ACTION ITEM >> Down to the last line, repeat the entries exactly.

- - - -
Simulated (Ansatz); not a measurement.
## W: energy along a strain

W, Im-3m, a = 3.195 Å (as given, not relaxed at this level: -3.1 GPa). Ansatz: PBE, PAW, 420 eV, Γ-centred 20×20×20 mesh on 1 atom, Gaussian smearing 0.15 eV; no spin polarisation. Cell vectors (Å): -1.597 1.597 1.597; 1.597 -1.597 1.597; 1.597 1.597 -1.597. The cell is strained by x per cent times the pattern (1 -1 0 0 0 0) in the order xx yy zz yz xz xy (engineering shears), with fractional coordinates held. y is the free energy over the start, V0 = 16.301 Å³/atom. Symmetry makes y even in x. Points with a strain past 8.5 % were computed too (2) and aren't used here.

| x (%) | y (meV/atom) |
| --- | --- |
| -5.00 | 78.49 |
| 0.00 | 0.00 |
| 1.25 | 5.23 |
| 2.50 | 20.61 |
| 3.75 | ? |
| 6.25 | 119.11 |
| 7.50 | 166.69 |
- - - -

EXPECTED ANSWER >>
Simulated (Ansatz); not a measurement.
## W: energy along a strain

W, Im-3m, a = 3.195 Å (as given, not relaxed at this level: -3.1 GPa). Ansatz: PBE, PAW, 420 eV, Γ-centred 20×20×20 mesh on 1 atom, Gaussian smearing 0.15 eV; no spin polarisation. Cell vectors (Å): -1.597 1.597 1.597; 1.597 -1.597 1.597; 1.597 1.597 -1.597. The cell is strained by x per cent times the pattern (1 -1 0 0 0 0) in the order xx yy zz yz xz xy (engineering shears), with fractional coordinates held. y is the free energy over the start, V0 = 16.301 Å³/atom. Symmetry makes y even in x. Points with a strain past 8.5 % were computed too (2) and aren't used here.

| x (%) | y (meV/atom) |
| --- | --- |
| -5.00 | 78.49 |
| 0.00 | 0.00 |
| 1.25 | 5.23 |
| 2.50 | 20.61 |
| 3.75 | ? |
| 6.25 | 119.11 |
| 7.50 | 166.69 |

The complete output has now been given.